● **The data**
******

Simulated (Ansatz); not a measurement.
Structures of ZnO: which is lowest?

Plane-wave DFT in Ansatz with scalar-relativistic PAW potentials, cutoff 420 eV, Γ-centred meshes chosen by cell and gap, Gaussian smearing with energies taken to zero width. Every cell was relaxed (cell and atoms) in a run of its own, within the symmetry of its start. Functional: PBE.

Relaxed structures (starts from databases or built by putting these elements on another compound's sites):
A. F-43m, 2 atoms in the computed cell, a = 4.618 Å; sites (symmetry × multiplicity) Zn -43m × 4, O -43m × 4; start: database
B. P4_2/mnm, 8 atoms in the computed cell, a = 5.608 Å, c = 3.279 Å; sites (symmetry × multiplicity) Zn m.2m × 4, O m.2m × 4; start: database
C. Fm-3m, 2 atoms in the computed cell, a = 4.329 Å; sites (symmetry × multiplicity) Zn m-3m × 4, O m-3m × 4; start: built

******

Print out each record above exactly, with nothing omitted.

● **Response**
Simulated (Ansatz); not a measurement.
Structures of ZnO: which is lowest?

Plane-wave DFT in Ansatz with scalar-relativistic PAW potentials, cutoff 420 eV, Γ-centred meshes chosen by cell and gap, Gaussian smearing with energies taken to zero width. Every cell was relaxed (cell and atoms) in a run of its own, within the symmetry of its start. Functional: PBE.

Relaxed structures (starts from databases or built by putting these elements on another compound's sites):
A. F-43m, 2 atoms in the computed cell, a = 4.618 Å; sites (symmetry × multiplicity) Zn -43m × 4, O -43m × 4; start: database
B. P4_2/mnm, 8 atoms in the computed cell, a = 5.608 Å, c = 3.279 Å; sites (symmetry × multiplicity) Zn m.2m × 4, O m.2m × 4; start: database
C. Fm-3m, 2 atoms in the computed cell, a = 4.329 Å; sites (symmetry × multiplicity) Zn m-3m × 4, O m-3m × 4; start: built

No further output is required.